▶ **Data for review**:
────────────────────────────────────────
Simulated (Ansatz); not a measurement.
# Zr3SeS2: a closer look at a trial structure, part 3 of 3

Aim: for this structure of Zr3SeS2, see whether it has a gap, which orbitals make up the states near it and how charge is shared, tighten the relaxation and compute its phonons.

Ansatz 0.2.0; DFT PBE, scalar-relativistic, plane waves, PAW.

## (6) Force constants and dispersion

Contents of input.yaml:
────────────────────────────────────────

▶ **Work item**:
What is needed is an exact copy of the lines from the start of the listing through the line where "## (6) Force constants and dispersion" sits, please, both end lines included and nothing more.

▶ **Answer area**:
Simulated (Ansatz); not a measurement.
# Zr3SeS2: a closer look at a trial structure, part 3 of 3

Aim: for this structure of Zr3SeS2, see whether it has a gap, which orbitals make up the states near it and how charge is shared, tighten the relaxation and compute its phonons.

Ansatz 0.2.0; DFT PBE, scalar-relativistic, plane waves, PAW.

## (6) Force constants and dispersion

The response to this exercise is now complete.